[Given data — start]

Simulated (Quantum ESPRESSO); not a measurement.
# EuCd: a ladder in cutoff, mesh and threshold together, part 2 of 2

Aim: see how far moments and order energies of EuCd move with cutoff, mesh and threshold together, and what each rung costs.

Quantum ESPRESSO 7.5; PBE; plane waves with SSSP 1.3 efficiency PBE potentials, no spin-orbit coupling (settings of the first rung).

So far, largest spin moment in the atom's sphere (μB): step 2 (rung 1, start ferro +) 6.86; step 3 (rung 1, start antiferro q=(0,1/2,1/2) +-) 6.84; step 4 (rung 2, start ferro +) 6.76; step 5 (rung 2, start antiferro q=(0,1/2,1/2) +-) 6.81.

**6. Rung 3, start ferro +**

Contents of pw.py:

[Given data — finish]

> _Action item_
Set down exactly the lines above that run from the start of the listing to the line with "start ferro +**". Leave out every later line.

> _Exercise output_
Simulated (Quantum ESPRESSO); not a measurement.
# EuCd: a ladder in cutoff, mesh and threshold together, part 2 of 2

Aim: see how far moments and order energies of EuCd move with cutoff, mesh and threshold together, and what each rung costs.

Quantum ESPRESSO 7.5; PBE; plane waves with SSSP 1.3 efficiency PBE potentials, no spin-orbit coupling (settings of the first rung).

So far, largest spin moment in the atom's sphere (μB): step 2 (rung 1, start ferro +) 6.86; step 3 (rung 1, start antiferro q=(0,1/2,1/2) +-) 6.84; step 4 (rung 2, start ferro +) 6.76; step 5 (rung 2, start antiferro q=(0,1/2,1/2) +-) 6.81.

**6. Rung 3, start ferro +**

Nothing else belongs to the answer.